EXERCISE. Please give back only the lines below from the one containing "inside | 1 | 1 | 1 |" to the one containing "Its volume is", each repeated word for word, both ends included.

INFORMATION SUPPLIED.

+-------+

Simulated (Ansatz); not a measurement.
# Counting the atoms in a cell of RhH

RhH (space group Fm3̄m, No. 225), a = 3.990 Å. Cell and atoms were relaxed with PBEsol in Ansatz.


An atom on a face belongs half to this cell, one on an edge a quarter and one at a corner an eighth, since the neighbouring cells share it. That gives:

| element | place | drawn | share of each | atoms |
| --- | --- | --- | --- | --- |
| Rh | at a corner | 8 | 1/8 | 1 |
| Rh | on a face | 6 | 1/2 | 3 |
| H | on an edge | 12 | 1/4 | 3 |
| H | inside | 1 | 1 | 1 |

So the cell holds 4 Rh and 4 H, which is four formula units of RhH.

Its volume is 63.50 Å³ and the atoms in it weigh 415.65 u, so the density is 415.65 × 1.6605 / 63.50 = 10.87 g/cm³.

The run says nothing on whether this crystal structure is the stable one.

+-------+

ANSWER SECTION.
| H | inside | 1 | 1 | 1 |

So the cell holds 4 Rh and 4 H, which is four formula units of RhH.

Its volume is 63.50 Å³ and the atoms in it weigh 415.65 u, so the density is 415.65 × 1.6605 / 63.50 = 10.87 g/cm³.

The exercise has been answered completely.